#### [Dataset excerpts]
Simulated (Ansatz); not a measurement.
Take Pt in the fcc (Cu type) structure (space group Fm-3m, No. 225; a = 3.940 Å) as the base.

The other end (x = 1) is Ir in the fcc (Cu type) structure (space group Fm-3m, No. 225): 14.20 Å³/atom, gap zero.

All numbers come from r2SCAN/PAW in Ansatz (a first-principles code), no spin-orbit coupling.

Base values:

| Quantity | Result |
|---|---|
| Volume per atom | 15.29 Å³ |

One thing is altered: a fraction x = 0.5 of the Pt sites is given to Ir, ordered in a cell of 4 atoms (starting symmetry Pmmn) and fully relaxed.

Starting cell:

#### [Work request]
The required output is every line above from the one with "Quantity | Result |" down to the one with "One thing is", restated word for word, ends included.

#### [Task response]
| Quantity | Result |
|---|---|
| Volume per atom | 15.29 Å³ |

One thing is altered: a fraction x = 0.5 of the Pt sites is given to Ir, ordered in a cell of 4 atoms (starting symmetry Pmmn) and fully relaxed.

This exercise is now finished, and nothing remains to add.